**WORK TASK**
From the first line of the material below to the line containing "The structure is", repeat every line exactly and add nothing.

**SOURCE MATERIAL**
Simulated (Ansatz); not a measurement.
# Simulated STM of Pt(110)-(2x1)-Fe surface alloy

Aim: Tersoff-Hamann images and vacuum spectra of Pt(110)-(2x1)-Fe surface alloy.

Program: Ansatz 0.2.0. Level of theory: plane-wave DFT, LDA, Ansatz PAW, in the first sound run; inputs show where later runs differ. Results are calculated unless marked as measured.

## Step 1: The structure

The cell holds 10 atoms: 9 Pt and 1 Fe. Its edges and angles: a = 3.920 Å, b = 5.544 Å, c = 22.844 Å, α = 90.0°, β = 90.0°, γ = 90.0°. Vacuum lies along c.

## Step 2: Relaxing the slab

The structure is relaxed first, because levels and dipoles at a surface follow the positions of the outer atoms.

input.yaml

**YOUR SOLUTION**
Simulated (Ansatz); not a measurement.
# Simulated STM of Pt(110)-(2x1)-Fe surface alloy

Aim: Tersoff-Hamann images and vacuum spectra of Pt(110)-(2x1)-Fe surface alloy.

Program: Ansatz 0.2.0. Level of theory: plane-wave DFT, LDA, Ansatz PAW, in the first sound run; inputs show where later runs differ. Results are calculated unless marked as measured.

## Step 1: The structure

The cell holds 10 atoms: 9 Pt and 1 Fe. Its edges and angles: a = 3.920 Å, b = 5.544 Å, c = 22.844 Å, α = 90.0°, β = 90.0°, γ = 90.0°. Vacuum lies along c.

## Step 2: Relaxing the slab

The structure is relaxed first, because levels and dipoles at a surface follow the positions of the outer atoms.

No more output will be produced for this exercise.